The data »
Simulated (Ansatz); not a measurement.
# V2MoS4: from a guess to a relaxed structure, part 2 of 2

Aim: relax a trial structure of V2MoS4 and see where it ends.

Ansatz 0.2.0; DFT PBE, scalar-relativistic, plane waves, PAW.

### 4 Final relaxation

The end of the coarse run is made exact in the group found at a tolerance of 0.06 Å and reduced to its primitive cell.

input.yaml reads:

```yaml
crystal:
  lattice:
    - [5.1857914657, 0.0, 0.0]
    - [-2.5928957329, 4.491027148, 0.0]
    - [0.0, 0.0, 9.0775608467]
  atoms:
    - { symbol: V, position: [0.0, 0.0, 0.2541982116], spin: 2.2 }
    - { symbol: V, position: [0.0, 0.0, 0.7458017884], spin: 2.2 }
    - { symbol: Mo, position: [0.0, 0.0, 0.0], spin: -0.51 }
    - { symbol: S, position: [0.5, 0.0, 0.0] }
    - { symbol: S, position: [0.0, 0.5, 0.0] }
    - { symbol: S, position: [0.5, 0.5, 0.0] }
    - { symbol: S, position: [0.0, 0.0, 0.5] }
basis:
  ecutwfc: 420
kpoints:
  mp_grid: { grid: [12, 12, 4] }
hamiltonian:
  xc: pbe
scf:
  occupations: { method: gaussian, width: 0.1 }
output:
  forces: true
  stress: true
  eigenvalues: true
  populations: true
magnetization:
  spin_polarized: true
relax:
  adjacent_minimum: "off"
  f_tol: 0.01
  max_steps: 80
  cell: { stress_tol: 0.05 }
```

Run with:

Work instruction »
What you return should be the lines from the beginning of the records through the one that contains "### 4 Final relaxation", repeated exactly and with no additions.

Problem solution »
Simulated (Ansatz); not a measurement.
# V2MoS4: from a guess to a relaxed structure, part 2 of 2

Aim: relax a trial structure of V2MoS4 and see where it ends.

Ansatz 0.2.0; DFT PBE, scalar-relativistic, plane waves, PAW.

### 4 Final relaxation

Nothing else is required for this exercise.